=== ASSIGNMENT ===
Up to and including the line with "The cell comes", please set down the entries below exactly, starting from the first line.

=== EXTRACTED INFORMATION ===
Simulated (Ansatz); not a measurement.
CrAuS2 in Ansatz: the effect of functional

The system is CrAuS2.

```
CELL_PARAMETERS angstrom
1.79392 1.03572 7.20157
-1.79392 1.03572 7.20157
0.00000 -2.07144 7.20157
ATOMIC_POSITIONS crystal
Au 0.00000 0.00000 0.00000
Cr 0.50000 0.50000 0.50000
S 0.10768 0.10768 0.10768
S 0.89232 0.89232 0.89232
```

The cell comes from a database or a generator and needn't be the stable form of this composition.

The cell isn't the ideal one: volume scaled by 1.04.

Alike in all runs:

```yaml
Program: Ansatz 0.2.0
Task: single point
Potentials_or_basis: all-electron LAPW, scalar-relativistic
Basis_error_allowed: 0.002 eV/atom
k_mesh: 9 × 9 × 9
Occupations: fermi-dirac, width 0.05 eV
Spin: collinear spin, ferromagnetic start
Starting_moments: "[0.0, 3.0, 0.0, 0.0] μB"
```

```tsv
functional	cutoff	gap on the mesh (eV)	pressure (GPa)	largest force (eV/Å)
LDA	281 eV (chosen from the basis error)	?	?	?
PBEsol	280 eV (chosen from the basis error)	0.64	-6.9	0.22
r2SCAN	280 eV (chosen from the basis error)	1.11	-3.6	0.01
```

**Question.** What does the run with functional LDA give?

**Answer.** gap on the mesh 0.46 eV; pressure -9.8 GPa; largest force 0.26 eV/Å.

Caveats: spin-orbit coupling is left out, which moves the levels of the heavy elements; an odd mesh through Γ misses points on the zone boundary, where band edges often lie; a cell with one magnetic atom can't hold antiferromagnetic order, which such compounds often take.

=== PROBLEM SOLUTION ===
Simulated (Ansatz); not a measurement.
CrAuS2 in Ansatz: the effect of functional

The system is CrAuS2.

```
CELL_PARAMETERS angstrom
1.79392 1.03572 7.20157
-1.79392 1.03572 7.20157
0.00000 -2.07144 7.20157
ATOMIC_POSITIONS crystal
Au 0.00000 0.00000 0.00000
Cr 0.50000 0.50000 0.50000
S 0.10768 0.10768 0.10768
S 0.89232 0.89232 0.89232
```

The cell comes from a database or a generator and needn't be the stable form of this composition.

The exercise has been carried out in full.